──────── LISTED RECORDS ────────

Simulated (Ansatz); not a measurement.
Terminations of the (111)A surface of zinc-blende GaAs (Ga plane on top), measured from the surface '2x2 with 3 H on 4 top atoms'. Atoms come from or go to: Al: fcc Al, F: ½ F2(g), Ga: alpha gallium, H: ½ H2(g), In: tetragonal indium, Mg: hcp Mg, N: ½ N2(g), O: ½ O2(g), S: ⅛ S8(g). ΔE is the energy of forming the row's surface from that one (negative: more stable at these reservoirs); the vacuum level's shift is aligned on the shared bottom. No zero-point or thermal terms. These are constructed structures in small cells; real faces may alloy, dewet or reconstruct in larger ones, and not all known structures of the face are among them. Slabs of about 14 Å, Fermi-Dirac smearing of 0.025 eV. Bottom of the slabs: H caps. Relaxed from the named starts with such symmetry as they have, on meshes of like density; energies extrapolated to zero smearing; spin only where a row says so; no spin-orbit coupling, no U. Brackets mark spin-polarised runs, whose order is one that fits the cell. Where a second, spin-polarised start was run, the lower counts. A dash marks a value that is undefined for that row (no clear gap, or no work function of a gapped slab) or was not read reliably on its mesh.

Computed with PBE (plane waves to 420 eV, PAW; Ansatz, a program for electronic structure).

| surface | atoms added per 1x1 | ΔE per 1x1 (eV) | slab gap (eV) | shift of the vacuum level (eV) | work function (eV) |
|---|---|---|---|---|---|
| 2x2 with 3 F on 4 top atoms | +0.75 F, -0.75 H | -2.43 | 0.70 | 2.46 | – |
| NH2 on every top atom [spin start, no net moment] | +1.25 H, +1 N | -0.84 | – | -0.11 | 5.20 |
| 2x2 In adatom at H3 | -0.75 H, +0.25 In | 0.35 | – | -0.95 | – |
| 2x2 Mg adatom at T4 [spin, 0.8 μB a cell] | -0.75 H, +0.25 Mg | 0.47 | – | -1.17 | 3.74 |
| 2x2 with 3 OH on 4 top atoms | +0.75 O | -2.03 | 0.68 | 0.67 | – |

────────

WORK INSTRUCTION
Return the material exactly as it stands above, but only from its first line to the line containing "Computed with PBE", both ends included.

ANSWER SPACE
Simulated (Ansatz); not a measurement.
Terminations of the (111)A surface of zinc-blende GaAs (Ga plane on top), measured from the surface '2x2 with 3 H on 4 top atoms'. Atoms come from or go to: Al: fcc Al, F: ½ F2(g), Ga: alpha gallium, H: ½ H2(g), In: tetragonal indium, Mg: hcp Mg, N: ½ N2(g), O: ½ O2(g), S: ⅛ S8(g). ΔE is the energy of forming the row's surface from that one (negative: more stable at these reservoirs); the vacuum level's shift is aligned on the shared bottom. No zero-point or thermal terms. These are constructed structures in small cells; real faces may alloy, dewet or reconstruct in larger ones, and not all known structures of the face are among them. Slabs of about 14 Å, Fermi-Dirac smearing of 0.025 eV. Bottom of the slabs: H caps. Relaxed from the named starts with such symmetry as they have, on meshes of like density; energies extrapolated to zero smearing; spin only where a row says so; no spin-orbit coupling, no U. Brackets mark spin-polarised runs, whose order is one that fits the cell. Where a second, spin-polarised start was run, the lower counts. A dash marks a value that is undefined for that row (no clear gap, or no work function of a gapped slab) or was not read reliably on its mesh.

Computed with PBE (plane waves to 420 eV, PAW; Ansatz, a program for electronic structure).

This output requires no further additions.